▸ **REQUIREMENT**
Every record below, from first to last: print it exactly as shown.

--- START ---

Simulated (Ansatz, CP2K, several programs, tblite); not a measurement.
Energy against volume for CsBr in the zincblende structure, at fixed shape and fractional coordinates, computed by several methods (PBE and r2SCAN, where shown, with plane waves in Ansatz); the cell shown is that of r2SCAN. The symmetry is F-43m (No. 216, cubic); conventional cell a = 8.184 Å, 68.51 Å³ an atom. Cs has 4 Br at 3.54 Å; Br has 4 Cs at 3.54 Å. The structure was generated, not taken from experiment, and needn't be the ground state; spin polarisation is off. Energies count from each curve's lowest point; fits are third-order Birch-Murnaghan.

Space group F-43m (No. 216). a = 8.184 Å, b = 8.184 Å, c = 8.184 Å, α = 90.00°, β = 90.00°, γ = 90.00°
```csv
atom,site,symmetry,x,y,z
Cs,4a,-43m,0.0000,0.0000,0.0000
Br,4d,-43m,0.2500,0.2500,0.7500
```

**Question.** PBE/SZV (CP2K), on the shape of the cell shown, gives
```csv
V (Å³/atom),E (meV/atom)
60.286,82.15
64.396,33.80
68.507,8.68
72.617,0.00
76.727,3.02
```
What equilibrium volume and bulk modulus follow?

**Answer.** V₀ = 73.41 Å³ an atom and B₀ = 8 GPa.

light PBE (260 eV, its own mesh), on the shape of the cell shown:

--- END ---

▸ **WRITTEN RESPONSE**
Simulated (Ansatz, CP2K, several programs, tblite); not a measurement.
Energy against volume for CsBr in the zincblende structure, at fixed shape and fractional coordinates, computed by several methods (PBE and r2SCAN, where shown, with plane waves in Ansatz); the cell shown is that of r2SCAN. The symmetry is F-43m (No. 216, cubic); conventional cell a = 8.184 Å, 68.51 Å³ an atom. Cs has 4 Br at 3.54 Å; Br has 4 Cs at 3.54 Å. The structure was generated, not taken from experiment, and needn't be the ground state; spin polarisation is off. Energies count from each curve's lowest point; fits are third-order Birch-Murnaghan.

Space group F-43m (No. 216). a = 8.184 Å, b = 8.184 Å, c = 8.184 Å, α = 90.00°, β = 90.00°, γ = 90.00°
```csv
atom,site,symmetry,x,y,z
Cs,4a,-43m,0.0000,0.0000,0.0000
Br,4d,-43m,0.2500,0.2500,0.7500
```

**Question.** PBE/SZV (CP2K), on the shape of the cell shown, gives
```csv
V (Å³/atom),E (meV/atom)
60.286,82.15
64.396,33.80
68.507,8.68
72.617,0.00
76.727,3.02
```
What equilibrium volume and bulk modulus follow?

**Answer.** V₀ = 73.41 Å³ an atom and B₀ = 8 GPa.

light PBE (260 eV, its own mesh), on the shape of the cell shown:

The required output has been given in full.